▶ REQUIREMENT
The entries below are to be returned exactly. Include all of them.

▶ EXTRACTED INFORMATION
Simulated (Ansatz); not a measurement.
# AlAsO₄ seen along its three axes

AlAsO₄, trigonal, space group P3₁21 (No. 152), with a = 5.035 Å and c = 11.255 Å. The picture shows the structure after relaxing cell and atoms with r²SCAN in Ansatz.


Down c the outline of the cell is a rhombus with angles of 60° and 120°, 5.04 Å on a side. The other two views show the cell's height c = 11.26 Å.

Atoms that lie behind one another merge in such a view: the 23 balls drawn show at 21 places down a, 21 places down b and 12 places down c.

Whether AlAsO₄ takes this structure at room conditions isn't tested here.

▶ TASK OUTPUT
Simulated (Ansatz); not a measurement.
# AlAsO₄ seen along its three axes

AlAsO₄, trigonal, space group P3₁21 (No. 152), with a = 5.035 Å and c = 11.255 Å. The picture shows the structure after relaxing cell and atoms with r²SCAN in Ansatz.


Down c the outline of the cell is a rhombus with angles of 60° and 120°, 5.04 Å on a side. The other two views show the cell's height c = 11.26 Å.

Atoms that lie behind one another merge in such a view: the 23 balls drawn show at 21 places down a, 21 places down b and 12 places down c.

Whether AlAsO₄ takes this structure at room conditions isn't tested here.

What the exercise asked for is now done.